SOURCE MATERIAL
= = = = = = =

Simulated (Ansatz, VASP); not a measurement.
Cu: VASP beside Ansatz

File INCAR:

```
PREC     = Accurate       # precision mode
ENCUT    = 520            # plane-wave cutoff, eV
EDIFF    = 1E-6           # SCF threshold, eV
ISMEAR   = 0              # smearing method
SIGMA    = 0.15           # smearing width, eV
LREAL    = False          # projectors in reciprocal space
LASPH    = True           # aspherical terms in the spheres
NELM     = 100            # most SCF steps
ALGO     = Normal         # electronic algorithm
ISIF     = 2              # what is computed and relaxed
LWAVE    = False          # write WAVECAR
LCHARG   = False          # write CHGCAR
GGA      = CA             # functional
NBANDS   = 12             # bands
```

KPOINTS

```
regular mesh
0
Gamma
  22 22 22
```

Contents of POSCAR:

= = = = = = =

ASSIGNED TASK
The records above must be repeated exactly, in their entirety.

TASK RESULT
Simulated (Ansatz, VASP); not a measurement.
Cu: VASP beside Ansatz

File INCAR:

```
PREC     = Accurate       # precision mode
ENCUT    = 520            # plane-wave cutoff, eV
EDIFF    = 1E-6           # SCF threshold, eV
ISMEAR   = 0              # smearing method
SIGMA    = 0.15           # smearing width, eV
LREAL    = False          # projectors in reciprocal space
LASPH    = True           # aspherical terms in the spheres
NELM     = 100            # most SCF steps
ALGO     = Normal         # electronic algorithm
ISIF     = 2              # what is computed and relaxed
LWAVE    = False          # write WAVECAR
LCHARG   = False          # write CHGCAR
GGA      = CA             # functional
NBANDS   = 12             # bands
```

KPOINTS

```
regular mesh
0
Gamma
  22 22 22
```

Contents of POSCAR:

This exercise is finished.